(Supplied records)
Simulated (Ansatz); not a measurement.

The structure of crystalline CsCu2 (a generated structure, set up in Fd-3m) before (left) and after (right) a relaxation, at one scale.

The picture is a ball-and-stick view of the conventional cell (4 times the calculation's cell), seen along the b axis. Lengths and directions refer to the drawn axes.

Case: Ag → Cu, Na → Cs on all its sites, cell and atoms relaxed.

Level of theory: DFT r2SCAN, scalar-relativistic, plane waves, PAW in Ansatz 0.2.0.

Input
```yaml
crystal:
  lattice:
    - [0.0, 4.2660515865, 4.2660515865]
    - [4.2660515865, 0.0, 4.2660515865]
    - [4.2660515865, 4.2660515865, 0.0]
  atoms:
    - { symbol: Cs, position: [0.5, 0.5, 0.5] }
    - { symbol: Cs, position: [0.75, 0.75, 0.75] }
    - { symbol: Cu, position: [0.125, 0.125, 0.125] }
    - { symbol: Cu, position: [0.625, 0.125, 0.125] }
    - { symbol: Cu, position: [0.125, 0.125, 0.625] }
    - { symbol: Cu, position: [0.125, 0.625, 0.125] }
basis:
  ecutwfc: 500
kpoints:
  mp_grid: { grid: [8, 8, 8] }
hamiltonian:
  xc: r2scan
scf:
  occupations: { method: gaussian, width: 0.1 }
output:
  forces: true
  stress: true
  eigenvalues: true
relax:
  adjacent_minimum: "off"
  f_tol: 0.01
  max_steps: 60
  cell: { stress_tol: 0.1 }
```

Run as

(Assigned task)
Repeat every entry exactly, please.

(Task solution)
Simulated (Ansatz); not a measurement.

The structure of crystalline CsCu2 (a generated structure, set up in Fd-3m) before (left) and after (right) a relaxation, at one scale.

The picture is a ball-and-stick view of the conventional cell (4 times the calculation's cell), seen along the b axis. Lengths and directions refer to the drawn axes.

Case: Ag → Cu, Na → Cs on all its sites, cell and atoms relaxed.

Level of theory: DFT r2SCAN, scalar-relativistic, plane waves, PAW in Ansatz 0.2.0.

Input
```yaml
crystal:
  lattice:
    - [0.0, 4.2660515865, 4.2660515865]
    - [4.2660515865, 0.0, 4.2660515865]
    - [4.2660515865, 4.2660515865, 0.0]
  atoms:
    - { symbol: Cs, position: [0.5, 0.5, 0.5] }
    - { symbol: Cs, position: [0.75, 0.75, 0.75] }
    - { symbol: Cu, position: [0.125, 0.125, 0.125] }
    - { symbol: Cu, position: [0.625, 0.125, 0.125] }
    - { symbol: Cu, position: [0.125, 0.125, 0.625] }
    - { symbol: Cu, position: [0.125, 0.625, 0.125] }
basis:
  ecutwfc: 500
kpoints:
  mp_grid: { grid: [8, 8, 8] }
hamiltonian:
  xc: r2scan
scf:
  occupations: { method: gaussian, width: 0.1 }
output:
  forces: true
  stress: true
  eigenvalues: true
relax:
  adjacent_minimum: "off"
  f_tol: 0.01
  max_steps: 60
  cell: { stress_tol: 0.1 }
```

Run as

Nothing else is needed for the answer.